Start of Supplied information
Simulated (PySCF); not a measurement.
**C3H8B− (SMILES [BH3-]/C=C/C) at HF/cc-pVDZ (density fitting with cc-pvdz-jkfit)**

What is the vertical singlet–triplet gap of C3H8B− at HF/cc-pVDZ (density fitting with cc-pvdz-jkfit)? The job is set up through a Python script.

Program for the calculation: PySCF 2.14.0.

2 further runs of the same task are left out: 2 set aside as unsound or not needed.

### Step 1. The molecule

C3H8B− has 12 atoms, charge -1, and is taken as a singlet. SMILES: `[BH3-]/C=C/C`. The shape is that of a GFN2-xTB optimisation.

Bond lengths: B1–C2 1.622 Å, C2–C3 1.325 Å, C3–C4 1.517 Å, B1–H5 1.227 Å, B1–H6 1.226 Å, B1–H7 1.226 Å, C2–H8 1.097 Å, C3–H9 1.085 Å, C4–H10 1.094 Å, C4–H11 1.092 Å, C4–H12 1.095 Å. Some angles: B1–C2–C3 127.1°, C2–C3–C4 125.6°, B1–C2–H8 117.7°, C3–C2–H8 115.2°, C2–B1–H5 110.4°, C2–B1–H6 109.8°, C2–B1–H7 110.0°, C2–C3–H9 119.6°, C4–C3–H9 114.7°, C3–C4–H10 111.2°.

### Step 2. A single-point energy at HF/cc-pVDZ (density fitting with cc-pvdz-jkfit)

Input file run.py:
End of Supplied information

→ **Work order**
Copy out the entries above again, keeping them exact.

→ **Task answer**
Simulated (PySCF); not a measurement.
**C3H8B− (SMILES [BH3-]/C=C/C) at HF/cc-pVDZ (density fitting with cc-pvdz-jkfit)**

What is the vertical singlet–triplet gap of C3H8B− at HF/cc-pVDZ (density fitting with cc-pvdz-jkfit)? The job is set up through a Python script.

Program for the calculation: PySCF 2.14.0.

2 further runs of the same task are left out: 2 set aside as unsound or not needed.

### Step 1. The molecule

C3H8B− has 12 atoms, charge -1, and is taken as a singlet. SMILES: `[BH3-]/C=C/C`. The shape is that of a GFN2-xTB optimisation.

Bond lengths: B1–C2 1.622 Å, C2–C3 1.325 Å, C3–C4 1.517 Å, B1–H5 1.227 Å, B1–H6 1.226 Å, B1–H7 1.226 Å, C2–H8 1.097 Å, C3–H9 1.085 Å, C4–H10 1.094 Å, C4–H11 1.092 Å, C4–H12 1.095 Å. Some angles: B1–C2–C3 127.1°, C2–C3–C4 125.6°, B1–C2–H8 117.7°, C3–C2–H8 115.2°, C2–B1–H5 110.4°, C2–B1–H6 109.8°, C2–B1–H7 110.0°, C2–C3–H9 119.6°, C4–C3–H9 114.7°, C3–C4–H10 111.2°.

### Step 2. A single-point energy at HF/cc-pVDZ (density fitting with cc-pvdz-jkfit)

Input file run.py:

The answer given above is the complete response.